<<<<

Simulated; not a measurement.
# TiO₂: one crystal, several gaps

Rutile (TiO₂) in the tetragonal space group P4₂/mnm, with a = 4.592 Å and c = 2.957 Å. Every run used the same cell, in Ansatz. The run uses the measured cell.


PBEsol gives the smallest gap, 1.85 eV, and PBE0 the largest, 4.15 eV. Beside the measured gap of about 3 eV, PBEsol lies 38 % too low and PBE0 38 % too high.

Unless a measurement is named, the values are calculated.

>>>>

Brief - An exact copy of every entry is the expected result.

Answer area -
Simulated; not a measurement.
# TiO₂: one crystal, several gaps

Rutile (TiO₂) in the tetragonal space group P4₂/mnm, with a = 4.592 Å and c = 2.957 Å. Every run used the same cell, in Ansatz. The run uses the measured cell.


PBEsol gives the smallest gap, 1.85 eV, and PBE0 the largest, 4.15 eV. Beside the measured gap of about 3 eV, PBEsol lies 38 % too low and PBE0 38 % too high.

Unless a measurement is named, the values are calculated.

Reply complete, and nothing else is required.